====== Source data

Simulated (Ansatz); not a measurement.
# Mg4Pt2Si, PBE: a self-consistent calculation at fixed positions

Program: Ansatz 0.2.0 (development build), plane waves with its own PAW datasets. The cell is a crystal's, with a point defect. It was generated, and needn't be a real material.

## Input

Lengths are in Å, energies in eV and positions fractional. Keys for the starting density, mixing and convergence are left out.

============

- Brief:
Give again, exactly as written, every line from the first one above through the line that has "# Mg4Pt2Si, PBE: a" in it.

- Exercise response:
Simulated (Ansatz); not a measurement.
# Mg4Pt2Si, PBE: a self-consistent calculation at fixed positions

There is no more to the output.